* [Activity]:
The records that follow should be copied in full, exactly as they read.

* [Information given]:
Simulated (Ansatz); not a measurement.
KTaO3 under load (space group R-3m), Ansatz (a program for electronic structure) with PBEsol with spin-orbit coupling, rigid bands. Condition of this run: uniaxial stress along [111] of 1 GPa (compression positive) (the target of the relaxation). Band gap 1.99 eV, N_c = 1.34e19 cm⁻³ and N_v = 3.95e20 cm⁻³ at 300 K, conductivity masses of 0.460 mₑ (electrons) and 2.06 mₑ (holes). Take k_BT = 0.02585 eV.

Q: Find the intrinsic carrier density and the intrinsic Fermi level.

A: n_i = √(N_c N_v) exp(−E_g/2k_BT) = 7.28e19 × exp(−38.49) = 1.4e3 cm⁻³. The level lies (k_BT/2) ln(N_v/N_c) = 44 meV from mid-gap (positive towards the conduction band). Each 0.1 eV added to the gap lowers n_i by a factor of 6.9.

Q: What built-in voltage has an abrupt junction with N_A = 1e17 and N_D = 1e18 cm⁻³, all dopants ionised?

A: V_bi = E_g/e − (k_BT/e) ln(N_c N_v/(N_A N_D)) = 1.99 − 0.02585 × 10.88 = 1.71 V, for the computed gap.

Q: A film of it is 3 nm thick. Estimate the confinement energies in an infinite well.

* [Exercise solution]:
Simulated (Ansatz); not a measurement.
KTaO3 under load (space group R-3m), Ansatz (a program for electronic structure) with PBEsol with spin-orbit coupling, rigid bands. Condition of this run: uniaxial stress along [111] of 1 GPa (compression positive) (the target of the relaxation). Band gap 1.99 eV, N_c = 1.34e19 cm⁻³ and N_v = 3.95e20 cm⁻³ at 300 K, conductivity masses of 0.460 mₑ (electrons) and 2.06 mₑ (holes). Take k_BT = 0.02585 eV.

Q: Find the intrinsic carrier density and the intrinsic Fermi level.

A: n_i = √(N_c N_v) exp(−E_g/2k_BT) = 7.28e19 × exp(−38.49) = 1.4e3 cm⁻³. The level lies (k_BT/2) ln(N_v/N_c) = 44 meV from mid-gap (positive towards the conduction band). Each 0.1 eV added to the gap lowers n_i by a factor of 6.9.

Q: What built-in voltage has an abrupt junction with N_A = 1e17 and N_D = 1e18 cm⁻³, all dopants ionised?

A: V_bi = E_g/e − (k_BT/e) ln(N_c N_v/(N_A N_D)) = 1.99 − 0.02585 × 10.88 = 1.71 V, for the computed gap.

Q: A film of it is 3 nm thick. Estimate the confinement energies in an infinite well.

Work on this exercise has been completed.